INFORMATION GIVEN
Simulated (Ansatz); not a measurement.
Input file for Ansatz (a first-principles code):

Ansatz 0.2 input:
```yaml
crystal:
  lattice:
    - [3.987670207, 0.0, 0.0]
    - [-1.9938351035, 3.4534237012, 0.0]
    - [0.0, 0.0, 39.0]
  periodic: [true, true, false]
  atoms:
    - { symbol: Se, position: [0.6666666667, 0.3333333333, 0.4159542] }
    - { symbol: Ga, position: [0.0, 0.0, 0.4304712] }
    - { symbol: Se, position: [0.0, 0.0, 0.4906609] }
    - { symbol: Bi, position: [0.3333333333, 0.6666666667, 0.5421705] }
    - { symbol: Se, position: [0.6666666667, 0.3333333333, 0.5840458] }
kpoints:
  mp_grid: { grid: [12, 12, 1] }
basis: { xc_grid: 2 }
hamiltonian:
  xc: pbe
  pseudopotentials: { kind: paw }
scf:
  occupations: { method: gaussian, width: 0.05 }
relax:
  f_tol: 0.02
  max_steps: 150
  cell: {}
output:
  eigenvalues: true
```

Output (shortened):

WORK ORDER
Word for word, restate each of the records above.

RESPONSE BOX
Simulated (Ansatz); not a measurement.
Input file for Ansatz (a first-principles code):

Ansatz 0.2 input:
```yaml
crystal:
  lattice:
    - [3.987670207, 0.0, 0.0]
    - [-1.9938351035, 3.4534237012, 0.0]
    - [0.0, 0.0, 39.0]
  periodic: [true, true, false]
  atoms:
    - { symbol: Se, position: [0.6666666667, 0.3333333333, 0.4159542] }
    - { symbol: Ga, position: [0.0, 0.0, 0.4304712] }
    - { symbol: Se, position: [0.0, 0.0, 0.4906609] }
    - { symbol: Bi, position: [0.3333333333, 0.6666666667, 0.5421705] }
    - { symbol: Se, position: [0.6666666667, 0.3333333333, 0.5840458] }
kpoints:
  mp_grid: { grid: [12, 12, 1] }
basis: { xc_grid: 2 }
hamiltonian:
  xc: pbe
  pseudopotentials: { kind: paw }
scf:
  occupations: { method: gaussian, width: 0.05 }
relax:
  f_tol: 0.02
  max_steps: 150
  cell: {}
output:
  eigenvalues: true
```

Output (shortened):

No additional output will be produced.